⟨
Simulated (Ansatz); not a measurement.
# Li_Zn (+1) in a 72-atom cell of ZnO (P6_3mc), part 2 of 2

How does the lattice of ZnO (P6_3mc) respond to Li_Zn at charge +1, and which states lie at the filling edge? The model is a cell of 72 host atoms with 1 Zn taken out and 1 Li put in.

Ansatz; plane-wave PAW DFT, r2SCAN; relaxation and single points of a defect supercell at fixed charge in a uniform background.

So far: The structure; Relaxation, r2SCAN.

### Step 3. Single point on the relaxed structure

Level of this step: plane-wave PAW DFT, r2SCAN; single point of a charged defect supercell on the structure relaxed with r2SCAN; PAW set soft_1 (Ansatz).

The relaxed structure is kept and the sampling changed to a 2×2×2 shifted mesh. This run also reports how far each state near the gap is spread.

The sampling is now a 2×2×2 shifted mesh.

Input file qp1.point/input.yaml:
⟩

REQUIRED ACTION
Type out the material above once more, exactly.

ANSWER SECTION
Simulated (Ansatz); not a measurement.
# Li_Zn (+1) in a 72-atom cell of ZnO (P6_3mc), part 2 of 2

How does the lattice of ZnO (P6_3mc) respond to Li_Zn at charge +1, and which states lie at the filling edge? The model is a cell of 72 host atoms with 1 Zn taken out and 1 Li put in.

Ansatz; plane-wave PAW DFT, r2SCAN; relaxation and single points of a defect supercell at fixed charge in a uniform background.

So far: The structure; Relaxation, r2SCAN.

### Step 3. Single point on the relaxed structure

Level of this step: plane-wave PAW DFT, r2SCAN; single point of a charged defect supercell on the structure relaxed with r2SCAN; PAW set soft_1 (Ansatz).

The relaxed structure is kept and the sampling changed to a 2×2×2 shifted mesh. This run also reports how far each state near the gap is spread.

The sampling is now a 2×2×2 shifted mesh.

Input file qp1.point/input.yaml:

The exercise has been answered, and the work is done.